# [INFORMATION PROVIDED]
-----

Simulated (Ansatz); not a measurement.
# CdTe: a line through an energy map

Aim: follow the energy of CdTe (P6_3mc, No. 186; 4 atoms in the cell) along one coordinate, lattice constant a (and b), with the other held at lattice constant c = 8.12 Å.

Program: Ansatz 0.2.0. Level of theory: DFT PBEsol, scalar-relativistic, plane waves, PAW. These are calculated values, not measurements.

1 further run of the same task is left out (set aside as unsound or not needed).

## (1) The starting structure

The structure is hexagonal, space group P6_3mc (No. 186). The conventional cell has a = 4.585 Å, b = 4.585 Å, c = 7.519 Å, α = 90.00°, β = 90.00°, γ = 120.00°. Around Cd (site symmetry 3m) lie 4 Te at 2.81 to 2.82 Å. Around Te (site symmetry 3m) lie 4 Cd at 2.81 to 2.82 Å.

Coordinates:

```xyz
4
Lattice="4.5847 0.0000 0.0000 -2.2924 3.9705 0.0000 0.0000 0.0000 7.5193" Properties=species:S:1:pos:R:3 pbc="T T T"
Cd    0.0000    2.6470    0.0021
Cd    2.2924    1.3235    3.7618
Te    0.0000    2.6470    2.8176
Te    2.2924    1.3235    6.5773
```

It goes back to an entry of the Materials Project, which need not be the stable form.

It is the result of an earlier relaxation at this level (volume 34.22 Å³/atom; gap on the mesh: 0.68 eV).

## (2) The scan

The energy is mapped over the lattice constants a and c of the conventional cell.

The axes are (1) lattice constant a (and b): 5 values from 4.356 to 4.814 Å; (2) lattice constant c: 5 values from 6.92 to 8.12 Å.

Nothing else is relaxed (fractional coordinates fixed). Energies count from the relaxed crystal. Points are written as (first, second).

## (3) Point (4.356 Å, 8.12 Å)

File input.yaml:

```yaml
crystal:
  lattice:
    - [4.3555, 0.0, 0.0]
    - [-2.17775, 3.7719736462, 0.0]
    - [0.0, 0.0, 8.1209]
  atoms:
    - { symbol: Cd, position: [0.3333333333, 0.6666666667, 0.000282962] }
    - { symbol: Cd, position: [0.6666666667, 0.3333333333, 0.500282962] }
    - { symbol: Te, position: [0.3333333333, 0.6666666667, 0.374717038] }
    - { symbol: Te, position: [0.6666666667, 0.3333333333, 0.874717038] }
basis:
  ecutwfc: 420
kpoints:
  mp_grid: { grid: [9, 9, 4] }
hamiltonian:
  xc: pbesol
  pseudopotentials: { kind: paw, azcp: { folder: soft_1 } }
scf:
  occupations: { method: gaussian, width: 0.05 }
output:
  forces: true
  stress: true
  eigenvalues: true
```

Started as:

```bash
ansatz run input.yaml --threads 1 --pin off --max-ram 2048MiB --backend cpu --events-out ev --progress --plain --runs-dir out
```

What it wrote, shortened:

-----

# [ASSIGNED TASK]
All that is wanted is the stretch of lines above from the one containing "# CdTe: a line through an energy map" through the one containing "## (2) The scan", duplicated exactly.

# [ANSWER AREA]
# CdTe: a line through an energy map

Aim: follow the energy of CdTe (P6_3mc, No. 186; 4 atoms in the cell) along one coordinate, lattice constant a (and b), with the other held at lattice constant c = 8.12 Å.

Program: Ansatz 0.2.0. Level of theory: DFT PBEsol, scalar-relativistic, plane waves, PAW. These are calculated values, not measurements.

1 further run of the same task is left out (set aside as unsound or not needed).

## (1) The starting structure

The structure is hexagonal, space group P6_3mc (No. 186). The conventional cell has a = 4.585 Å, b = 4.585 Å, c = 7.519 Å, α = 90.00°, β = 90.00°, γ = 120.00°. Around Cd (site symmetry 3m) lie 4 Te at 2.81 to 2.82 Å. Around Te (site symmetry 3m) lie 4 Cd at 2.81 to 2.82 Å.

Coordinates:

```xyz
4
Lattice="4.5847 0.0000 0.0000 -2.2924 3.9705 0.0000 0.0000 0.0000 7.5193" Properties=species:S:1:pos:R:3 pbc="T T T"
Cd    0.0000    2.6470    0.0021
Cd    2.2924    1.3235    3.7618
Te    0.0000    2.6470    2.8176
Te    2.2924    1.3235    6.5773
```

It goes back to an entry of the Materials Project, which need not be the stable form.

It is the result of an earlier relaxation at this level (volume 34.22 Å³/atom; gap on the mesh: 0.68 eV).

## (2) The scan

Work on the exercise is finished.